▸ Work request:
Start at the first line of the material. Repeat each line exactly through the one containing "Question: Is this a good metal at this level?", then stop.

▸ Material supplied:
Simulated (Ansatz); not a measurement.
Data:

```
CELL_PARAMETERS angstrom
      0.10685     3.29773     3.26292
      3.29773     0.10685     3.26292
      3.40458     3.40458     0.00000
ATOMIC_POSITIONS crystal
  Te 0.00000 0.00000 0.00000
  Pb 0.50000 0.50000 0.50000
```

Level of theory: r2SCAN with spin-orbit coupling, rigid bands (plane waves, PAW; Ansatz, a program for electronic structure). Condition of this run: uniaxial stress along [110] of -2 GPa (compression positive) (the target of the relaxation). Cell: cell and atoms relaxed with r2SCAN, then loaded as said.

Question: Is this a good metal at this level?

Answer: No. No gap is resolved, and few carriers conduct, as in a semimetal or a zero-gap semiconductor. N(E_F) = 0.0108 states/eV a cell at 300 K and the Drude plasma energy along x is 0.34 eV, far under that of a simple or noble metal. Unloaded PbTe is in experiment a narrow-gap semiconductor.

▸ Expected answer:
Simulated (Ansatz); not a measurement.
Data:

```
CELL_PARAMETERS angstrom
      0.10685     3.29773     3.26292
      3.29773     0.10685     3.26292
      3.40458     3.40458     0.00000
ATOMIC_POSITIONS crystal
  Te 0.00000 0.00000 0.00000
  Pb 0.50000 0.50000 0.50000
```

Level of theory: r2SCAN with spin-orbit coupling, rigid bands (plane waves, PAW; Ansatz, a program for electronic structure). Condition of this run: uniaxial stress along [110] of -2 GPa (compression positive) (the target of the relaxation). Cell: cell and atoms relaxed with r2SCAN, then loaded as said.

Question: Is this a good metal at this level?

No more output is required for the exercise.